Task item
From the first line of the data below, repeat each line exactly until you reach the line with "Trial structures of ErB2C2: starts and ends"; include that line too.

Data extracts
- - -
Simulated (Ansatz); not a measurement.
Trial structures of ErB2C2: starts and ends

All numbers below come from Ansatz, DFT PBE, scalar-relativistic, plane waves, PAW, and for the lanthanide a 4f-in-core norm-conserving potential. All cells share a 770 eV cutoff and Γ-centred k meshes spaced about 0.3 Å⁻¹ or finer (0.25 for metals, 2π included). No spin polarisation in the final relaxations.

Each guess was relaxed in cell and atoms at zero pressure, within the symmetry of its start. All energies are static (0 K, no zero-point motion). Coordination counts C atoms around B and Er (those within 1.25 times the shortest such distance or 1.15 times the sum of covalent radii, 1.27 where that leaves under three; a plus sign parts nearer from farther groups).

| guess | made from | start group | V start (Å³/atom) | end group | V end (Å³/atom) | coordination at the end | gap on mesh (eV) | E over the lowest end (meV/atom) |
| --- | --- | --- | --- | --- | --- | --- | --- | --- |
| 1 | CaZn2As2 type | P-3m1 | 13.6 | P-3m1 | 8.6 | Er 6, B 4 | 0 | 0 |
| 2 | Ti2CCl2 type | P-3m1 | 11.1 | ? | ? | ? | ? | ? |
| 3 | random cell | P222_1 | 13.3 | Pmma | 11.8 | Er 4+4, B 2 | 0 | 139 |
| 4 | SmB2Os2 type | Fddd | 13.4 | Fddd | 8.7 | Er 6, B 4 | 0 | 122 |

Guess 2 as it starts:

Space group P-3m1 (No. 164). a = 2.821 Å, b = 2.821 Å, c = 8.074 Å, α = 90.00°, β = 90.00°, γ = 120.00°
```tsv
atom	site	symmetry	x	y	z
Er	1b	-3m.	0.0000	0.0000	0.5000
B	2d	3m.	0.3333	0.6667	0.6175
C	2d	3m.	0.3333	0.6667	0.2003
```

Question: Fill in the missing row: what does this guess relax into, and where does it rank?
- - -

Response
Simulated (Ansatz); not a measurement.
Trial structures of ErB2C2: starts and ends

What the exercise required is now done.